*THE DATA*.
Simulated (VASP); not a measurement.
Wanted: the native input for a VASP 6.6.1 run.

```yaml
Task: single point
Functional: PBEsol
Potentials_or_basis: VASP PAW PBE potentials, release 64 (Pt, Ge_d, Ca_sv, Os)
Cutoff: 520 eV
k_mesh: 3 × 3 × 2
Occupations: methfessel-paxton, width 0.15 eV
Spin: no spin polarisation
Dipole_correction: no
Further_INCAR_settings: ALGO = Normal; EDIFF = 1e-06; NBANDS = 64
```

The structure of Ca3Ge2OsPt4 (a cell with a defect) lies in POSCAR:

*WORK REQUEST*.
Copy out each entry precisely. Leave nothing out.

*EXERCISE OUTPUT*.
Simulated (VASP); not a measurement.
Wanted: the native input for a VASP 6.6.1 run.

```yaml
Task: single point
Functional: PBEsol
Potentials_or_basis: VASP PAW PBE potentials, release 64 (Pt, Ge_d, Ca_sv, Os)
Cutoff: 520 eV
k_mesh: 3 × 3 × 2
Occupations: methfessel-paxton, width 0.15 eV
Spin: no spin polarisation
Dipole_correction: no
Further_INCAR_settings: ALGO = Normal; EDIFF = 1e-06; NBANDS = 64
```

The structure of Ca3Ge2OsPt4 (a cell with a defect) lies in POSCAR:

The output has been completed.